*** Stored data

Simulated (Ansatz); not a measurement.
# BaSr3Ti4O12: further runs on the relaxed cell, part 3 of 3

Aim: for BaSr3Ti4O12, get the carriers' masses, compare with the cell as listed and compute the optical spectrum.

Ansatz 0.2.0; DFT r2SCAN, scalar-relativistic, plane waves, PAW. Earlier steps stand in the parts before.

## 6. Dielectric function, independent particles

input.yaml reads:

******

Activity » Take the material above and print all of it exactly.

Task output »
Simulated (Ansatz); not a measurement.
# BaSr3Ti4O12: further runs on the relaxed cell, part 3 of 3

Aim: for BaSr3Ti4O12, get the carriers' masses, compare with the cell as listed and compute the optical spectrum.

Ansatz 0.2.0; DFT r2SCAN, scalar-relativistic, plane waves, PAW. Earlier steps stand in the parts before.

## 6. Dielectric function, independent particles

input.yaml reads:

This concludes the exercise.